§ Exercise
Your answer must be an exact transcription of every record.

★ ★ ★ ★ ★ ★ ★

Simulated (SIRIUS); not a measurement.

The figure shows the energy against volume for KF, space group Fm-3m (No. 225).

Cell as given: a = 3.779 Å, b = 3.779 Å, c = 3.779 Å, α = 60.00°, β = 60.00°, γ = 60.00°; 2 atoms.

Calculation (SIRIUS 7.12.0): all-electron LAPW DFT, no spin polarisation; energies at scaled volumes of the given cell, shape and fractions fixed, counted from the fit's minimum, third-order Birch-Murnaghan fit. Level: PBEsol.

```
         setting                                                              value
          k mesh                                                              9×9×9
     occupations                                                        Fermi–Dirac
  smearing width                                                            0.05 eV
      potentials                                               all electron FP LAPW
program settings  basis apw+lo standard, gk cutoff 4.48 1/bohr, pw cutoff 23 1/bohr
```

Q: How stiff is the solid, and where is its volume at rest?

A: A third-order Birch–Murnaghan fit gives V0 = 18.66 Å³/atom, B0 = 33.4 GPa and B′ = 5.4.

★ ★ ★ ★ ★ ★ ★

§ Answer area
Simulated (SIRIUS); not a measurement.

The figure shows the energy against volume for KF, space group Fm-3m (No. 225).

Cell as given: a = 3.779 Å, b = 3.779 Å, c = 3.779 Å, α = 60.00°, β = 60.00°, γ = 60.00°; 2 atoms.

Calculation (SIRIUS 7.12.0): all-electron LAPW DFT, no spin polarisation; energies at scaled volumes of the given cell, shape and fractions fixed, counted from the fit's minimum, third-order Birch-Murnaghan fit. Level: PBEsol.

```
         setting                                                              value
          k mesh                                                              9×9×9
     occupations                                                        Fermi–Dirac
  smearing width                                                            0.05 eV
      potentials                                               all electron FP LAPW
program settings  basis apw+lo standard, gk cutoff 4.48 1/bohr, pw cutoff 23 1/bohr
```

Q: How stiff is the solid, and where is its volume at rest?

A: A third-order Birch–Murnaghan fit gives V0 = 18.66 Å³/atom, B0 = 33.4 GPa and B′ = 5.4.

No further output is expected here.